INFORMATION PROVIDED =
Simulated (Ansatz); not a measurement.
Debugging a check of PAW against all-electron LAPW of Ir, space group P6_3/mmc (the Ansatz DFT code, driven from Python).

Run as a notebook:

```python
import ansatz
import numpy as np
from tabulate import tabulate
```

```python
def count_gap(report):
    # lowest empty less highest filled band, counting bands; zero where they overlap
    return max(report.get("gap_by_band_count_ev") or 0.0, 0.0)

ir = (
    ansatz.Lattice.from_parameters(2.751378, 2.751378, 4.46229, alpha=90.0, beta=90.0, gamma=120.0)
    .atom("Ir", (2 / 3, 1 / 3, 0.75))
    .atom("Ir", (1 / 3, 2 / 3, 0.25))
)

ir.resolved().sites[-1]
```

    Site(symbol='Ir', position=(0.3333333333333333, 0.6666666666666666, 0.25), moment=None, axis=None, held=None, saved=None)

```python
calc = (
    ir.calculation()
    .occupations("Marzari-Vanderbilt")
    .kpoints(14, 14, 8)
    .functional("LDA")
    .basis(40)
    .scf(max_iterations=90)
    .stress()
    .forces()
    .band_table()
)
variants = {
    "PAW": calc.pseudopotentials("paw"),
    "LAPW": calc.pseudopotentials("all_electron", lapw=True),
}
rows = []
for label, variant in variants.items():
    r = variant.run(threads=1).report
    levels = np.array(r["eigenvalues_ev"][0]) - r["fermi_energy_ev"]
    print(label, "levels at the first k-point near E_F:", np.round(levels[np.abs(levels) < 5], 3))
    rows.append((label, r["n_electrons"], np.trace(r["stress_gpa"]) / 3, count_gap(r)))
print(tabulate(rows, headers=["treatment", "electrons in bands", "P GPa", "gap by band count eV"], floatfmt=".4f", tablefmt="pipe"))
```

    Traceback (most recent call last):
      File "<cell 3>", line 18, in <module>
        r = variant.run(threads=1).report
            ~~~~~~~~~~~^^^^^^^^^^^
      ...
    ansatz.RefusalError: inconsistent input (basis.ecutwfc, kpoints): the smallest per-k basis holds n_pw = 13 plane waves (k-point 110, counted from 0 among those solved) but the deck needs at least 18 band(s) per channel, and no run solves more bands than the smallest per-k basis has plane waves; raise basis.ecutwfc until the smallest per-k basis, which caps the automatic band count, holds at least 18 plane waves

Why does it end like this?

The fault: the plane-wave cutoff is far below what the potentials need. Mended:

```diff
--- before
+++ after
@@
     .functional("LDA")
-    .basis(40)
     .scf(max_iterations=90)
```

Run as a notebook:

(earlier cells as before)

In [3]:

EXERCISE = Both the first line of the data above and the line with "Why does it end like this?" must be included; please return exactly those lines and the ones between them.

TASK SOLUTION =
Simulated (Ansatz); not a measurement.
Debugging a check of PAW against all-electron LAPW of Ir, space group P6_3/mmc (the Ansatz DFT code, driven from Python).

Run as a notebook:

```python
import ansatz
import numpy as np
from tabulate import tabulate
```

```python
def count_gap(report):
    # lowest empty less highest filled band, counting bands; zero where they overlap
    return max(report.get("gap_by_band_count_ev") or 0.0, 0.0)

ir = (
    ansatz.Lattice.from_parameters(2.751378, 2.751378, 4.46229, alpha=90.0, beta=90.0, gamma=120.0)
    .atom("Ir", (2 / 3, 1 / 3, 0.75))
    .atom("Ir", (1 / 3, 2 / 3, 0.25))
)

ir.resolved().sites[-1]
```

    Site(symbol='Ir', position=(0.3333333333333333, 0.6666666666666666, 0.25), moment=None, axis=None, held=None, saved=None)

```python
calc = (
    ir.calculation()
    .occupations("Marzari-Vanderbilt")
    .kpoints(14, 14, 8)
    .functional("LDA")
    .basis(40)
    .scf(max_iterations=90)
    .stress()
    .forces()
    .band_table()
)
variants = {
    "PAW": calc.pseudopotentials("paw"),
    "LAPW": calc.pseudopotentials("all_electron", lapw=True),
}
rows = []
for label, variant in variants.items():
    r = variant.run(threads=1).report
    levels = np.array(r["eigenvalues_ev"][0]) - r["fermi_energy_ev"]
    print(label, "levels at the first k-point near E_F:", np.round(levels[np.abs(levels) < 5], 3))
    rows.append((label, r["n_electrons"], np.trace(r["stress_gpa"]) / 3, count_gap(r)))
print(tabulate(rows, headers=["treatment", "electrons in bands", "P GPa", "gap by band count eV"], floatfmt=".4f", tablefmt="pipe"))
```

    Traceback (most recent call last):
      File "<cell 3>", line 18, in <module>
        r = variant.run(threads=1).report
            ~~~~~~~~~~~^^^^^^^^^^^
      ...
    ansatz.RefusalError: inconsistent input (basis.ecutwfc, kpoints): the smallest per-k basis holds n_pw = 13 plane waves (k-point 110, counted from 0 among those solved) but the deck needs at least 18 band(s) per channel, and no run solves more bands than the smallest per-k basis has plane waves; raise basis.ecutwfc until the smallest per-k basis, which caps the automatic band count, holds at least 18 plane waves

Why does it end like this?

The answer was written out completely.